-*-

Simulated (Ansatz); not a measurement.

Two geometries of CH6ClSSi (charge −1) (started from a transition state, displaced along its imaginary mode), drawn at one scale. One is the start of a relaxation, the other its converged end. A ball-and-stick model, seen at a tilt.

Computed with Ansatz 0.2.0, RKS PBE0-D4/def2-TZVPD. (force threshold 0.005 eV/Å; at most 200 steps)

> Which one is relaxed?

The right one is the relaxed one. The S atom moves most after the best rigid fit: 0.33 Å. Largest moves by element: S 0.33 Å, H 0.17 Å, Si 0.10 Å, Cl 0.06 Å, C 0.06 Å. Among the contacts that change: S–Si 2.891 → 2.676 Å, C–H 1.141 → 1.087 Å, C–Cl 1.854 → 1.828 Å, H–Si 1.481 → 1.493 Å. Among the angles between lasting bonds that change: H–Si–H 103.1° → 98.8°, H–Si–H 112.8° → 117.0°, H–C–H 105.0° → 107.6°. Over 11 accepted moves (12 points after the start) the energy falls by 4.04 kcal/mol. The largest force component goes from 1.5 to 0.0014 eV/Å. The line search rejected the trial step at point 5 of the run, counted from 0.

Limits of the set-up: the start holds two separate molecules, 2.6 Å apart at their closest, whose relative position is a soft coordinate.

-*-

### Work order
Your task is to quote, without any alteration, the lines running from the top of the records to the line that holds "Two geometries of", both included.

### Written solution
Simulated (Ansatz); not a measurement.

Two geometries of CH6ClSSi (charge −1) (started from a transition state, displaced along its imaginary mode), drawn at one scale. One is the start of a relaxation, the other its converged end. A ball-and-stick model, seen at a tilt.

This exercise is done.